□ □ □ □ □ □ □

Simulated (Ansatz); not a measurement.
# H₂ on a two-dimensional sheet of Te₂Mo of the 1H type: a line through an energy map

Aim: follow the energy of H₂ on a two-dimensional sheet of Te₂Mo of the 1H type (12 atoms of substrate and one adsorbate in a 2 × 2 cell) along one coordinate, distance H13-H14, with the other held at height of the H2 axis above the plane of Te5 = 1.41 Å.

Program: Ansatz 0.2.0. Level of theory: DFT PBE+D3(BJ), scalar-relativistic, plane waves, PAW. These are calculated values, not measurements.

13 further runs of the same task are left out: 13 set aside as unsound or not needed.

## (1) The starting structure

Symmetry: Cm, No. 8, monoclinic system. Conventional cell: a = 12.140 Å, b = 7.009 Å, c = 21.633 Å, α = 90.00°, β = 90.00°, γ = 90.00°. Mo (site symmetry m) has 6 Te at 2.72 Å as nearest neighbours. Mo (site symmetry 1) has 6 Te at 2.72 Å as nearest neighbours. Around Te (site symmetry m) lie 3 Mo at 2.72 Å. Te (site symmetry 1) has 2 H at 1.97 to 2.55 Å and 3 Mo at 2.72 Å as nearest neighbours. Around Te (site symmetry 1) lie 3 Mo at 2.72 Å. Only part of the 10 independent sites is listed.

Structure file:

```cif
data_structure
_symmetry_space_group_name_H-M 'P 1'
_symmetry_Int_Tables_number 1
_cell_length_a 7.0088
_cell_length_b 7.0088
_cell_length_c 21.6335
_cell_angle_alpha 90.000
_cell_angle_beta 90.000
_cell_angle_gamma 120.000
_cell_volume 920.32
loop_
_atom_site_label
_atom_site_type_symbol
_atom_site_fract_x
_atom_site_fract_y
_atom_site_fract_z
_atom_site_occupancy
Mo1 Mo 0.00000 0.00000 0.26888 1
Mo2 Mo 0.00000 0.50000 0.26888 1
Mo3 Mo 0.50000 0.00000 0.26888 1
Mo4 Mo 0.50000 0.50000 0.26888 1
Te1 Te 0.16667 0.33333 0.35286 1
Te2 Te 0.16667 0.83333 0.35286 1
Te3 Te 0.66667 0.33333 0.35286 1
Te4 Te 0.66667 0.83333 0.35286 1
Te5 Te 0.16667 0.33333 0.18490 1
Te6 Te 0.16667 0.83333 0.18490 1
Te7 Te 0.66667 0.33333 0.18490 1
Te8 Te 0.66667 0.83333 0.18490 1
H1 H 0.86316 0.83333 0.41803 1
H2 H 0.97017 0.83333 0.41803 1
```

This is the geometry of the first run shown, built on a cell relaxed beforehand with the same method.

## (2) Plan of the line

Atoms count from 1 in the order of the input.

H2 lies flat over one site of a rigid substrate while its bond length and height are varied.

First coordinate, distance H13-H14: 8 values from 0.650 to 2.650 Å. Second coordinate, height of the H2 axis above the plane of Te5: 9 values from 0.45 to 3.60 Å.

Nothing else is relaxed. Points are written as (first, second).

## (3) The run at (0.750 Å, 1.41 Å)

□ □ □ □ □ □ □

Work task: From the data above, output exactly the lines between the one containing "## (2) Plan of the line" and the one containing "Nothing else is", counting both of them.

Task response:
## (2) Plan of the line

Atoms count from 1 in the order of the input.

H2 lies flat over one site of a rigid substrate while its bond length and height are varied.

First coordinate, distance H13-H14: 8 values from 0.650 to 2.650 Å. Second coordinate, height of the H2 axis above the plane of Te5: 9 values from 0.45 to 3.60 Å.

Nothing else is relaxed. Points are written as (first, second).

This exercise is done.